* Given records *
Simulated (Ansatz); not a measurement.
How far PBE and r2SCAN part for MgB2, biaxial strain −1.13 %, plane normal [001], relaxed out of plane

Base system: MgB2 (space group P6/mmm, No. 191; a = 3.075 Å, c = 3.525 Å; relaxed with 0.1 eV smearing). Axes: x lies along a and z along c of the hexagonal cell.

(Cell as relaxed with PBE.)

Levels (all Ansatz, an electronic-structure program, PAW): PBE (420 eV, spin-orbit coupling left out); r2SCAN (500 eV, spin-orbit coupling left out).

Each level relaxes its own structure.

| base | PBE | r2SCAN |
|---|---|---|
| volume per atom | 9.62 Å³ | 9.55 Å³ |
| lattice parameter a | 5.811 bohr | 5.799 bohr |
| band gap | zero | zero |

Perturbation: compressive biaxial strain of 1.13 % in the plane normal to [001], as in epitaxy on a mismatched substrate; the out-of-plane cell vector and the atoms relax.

* Work order *
Each record must be restated word for word, including the last line.

* Task answer *
Simulated (Ansatz); not a measurement.
How far PBE and r2SCAN part for MgB2, biaxial strain −1.13 %, plane normal [001], relaxed out of plane

Base system: MgB2 (space group P6/mmm, No. 191; a = 3.075 Å, c = 3.525 Å; relaxed with 0.1 eV smearing). Axes: x lies along a and z along c of the hexagonal cell.

(Cell as relaxed with PBE.)

Levels (all Ansatz, an electronic-structure program, PAW): PBE (420 eV, spin-orbit coupling left out); r2SCAN (500 eV, spin-orbit coupling left out).

Each level relaxes its own structure.

| base | PBE | r2SCAN |
|---|---|---|
| volume per atom | 9.62 Å³ | 9.55 Å³ |
| lattice parameter a | 5.811 bohr | 5.799 bohr |
| band gap | zero | zero |

Perturbation: compressive biaxial strain of 1.13 % in the plane normal to [001], as in epitaxy on a mismatched substrate; the out-of-plane cell vector and the atoms relax.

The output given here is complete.